- ASSIGNMENT -
Exactly the lines from the start of the data through the line containing "Basis 6-31G; Ansatz" should be output, with both ends kept and nothing added.

- SOURCE DATA -

————

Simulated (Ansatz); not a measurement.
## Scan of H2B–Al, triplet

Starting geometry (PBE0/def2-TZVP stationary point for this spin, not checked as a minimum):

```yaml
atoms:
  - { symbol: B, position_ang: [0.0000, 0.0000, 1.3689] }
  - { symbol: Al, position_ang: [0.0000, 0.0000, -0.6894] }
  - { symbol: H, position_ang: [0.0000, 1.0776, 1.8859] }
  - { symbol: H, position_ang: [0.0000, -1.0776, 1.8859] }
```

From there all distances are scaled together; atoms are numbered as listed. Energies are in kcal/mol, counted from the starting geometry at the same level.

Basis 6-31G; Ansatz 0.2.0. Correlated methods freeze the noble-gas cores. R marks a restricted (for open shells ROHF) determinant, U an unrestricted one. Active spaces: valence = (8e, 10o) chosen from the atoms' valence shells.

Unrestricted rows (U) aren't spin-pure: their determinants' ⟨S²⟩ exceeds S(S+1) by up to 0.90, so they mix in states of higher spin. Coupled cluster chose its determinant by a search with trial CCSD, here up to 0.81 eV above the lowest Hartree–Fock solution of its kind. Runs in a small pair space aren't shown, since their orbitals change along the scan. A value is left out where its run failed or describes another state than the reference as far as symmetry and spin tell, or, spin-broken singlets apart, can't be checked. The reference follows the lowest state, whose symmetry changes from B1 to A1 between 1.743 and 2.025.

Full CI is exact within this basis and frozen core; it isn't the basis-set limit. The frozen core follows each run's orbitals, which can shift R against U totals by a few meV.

————

- TASK ANSWER -
Simulated (Ansatz); not a measurement.
## Scan of H2B–Al, triplet

Starting geometry (PBE0/def2-TZVP stationary point for this spin, not checked as a minimum):

```yaml
atoms:
  - { symbol: B, position_ang: [0.0000, 0.0000, 1.3689] }
  - { symbol: Al, position_ang: [0.0000, 0.0000, -0.6894] }
  - { symbol: H, position_ang: [0.0000, 1.0776, 1.8859] }
  - { symbol: H, position_ang: [0.0000, -1.0776, 1.8859] }
```

From there all distances are scaled together; atoms are numbered as listed. Energies are in kcal/mol, counted from the starting geometry at the same level.

Basis 6-31G; Ansatz 0.2.0. Correlated methods freeze the noble-gas cores. R marks a restricted (for open shells ROHF) determinant, U an unrestricted one. Active spaces: valence = (8e, 10o) chosen from the atoms' valence shells.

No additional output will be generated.